**Provided records**
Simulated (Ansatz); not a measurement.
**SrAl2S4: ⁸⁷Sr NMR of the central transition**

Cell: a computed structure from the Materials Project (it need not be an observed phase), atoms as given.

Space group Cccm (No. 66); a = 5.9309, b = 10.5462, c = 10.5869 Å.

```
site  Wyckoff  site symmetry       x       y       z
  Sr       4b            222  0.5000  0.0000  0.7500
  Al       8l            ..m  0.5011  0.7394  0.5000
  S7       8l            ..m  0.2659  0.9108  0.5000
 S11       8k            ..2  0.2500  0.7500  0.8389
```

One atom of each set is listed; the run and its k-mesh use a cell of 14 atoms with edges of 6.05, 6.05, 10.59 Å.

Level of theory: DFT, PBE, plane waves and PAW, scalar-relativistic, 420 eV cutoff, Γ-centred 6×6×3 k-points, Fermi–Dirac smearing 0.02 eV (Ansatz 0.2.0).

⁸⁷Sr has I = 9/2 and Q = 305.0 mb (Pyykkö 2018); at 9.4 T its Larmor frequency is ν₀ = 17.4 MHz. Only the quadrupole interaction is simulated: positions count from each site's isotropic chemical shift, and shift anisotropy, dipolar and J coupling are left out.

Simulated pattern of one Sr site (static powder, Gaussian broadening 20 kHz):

**Work instruction**
Precisely the lines between those holding "Space group Cccm" and "⁸⁷Sr has I = 9/2", inclusive, are to be reproduced from the listing above, with nothing added.

**Answer space**
Space group Cccm (No. 66); a = 5.9309, b = 10.5462, c = 10.5869 Å.

```
site  Wyckoff  site symmetry       x       y       z
  Sr       4b            222  0.5000  0.0000  0.7500
  Al       8l            ..m  0.5011  0.7394  0.5000
  S7       8l            ..m  0.2659  0.9108  0.5000
 S11       8k            ..2  0.2500  0.7500  0.8389
```

One atom of each set is listed; the run and its k-mesh use a cell of 14 atoms with edges of 6.05, 6.05, 10.59 Å.

Level of theory: DFT, PBE, plane waves and PAW, scalar-relativistic, 420 eV cutoff, Γ-centred 6×6×3 k-points, Fermi–Dirac smearing 0.02 eV (Ansatz 0.2.0).

⁸⁷Sr has I = 9/2 and Q = 305.0 mb (Pyykkö 2018); at 9.4 T its Larmor frequency is ν₀ = 17.4 MHz. Only the quadrupole interaction is simulated: positions count from each site's isotropic chemical shift, and shift anisotropy, dipolar and J coupling are left out.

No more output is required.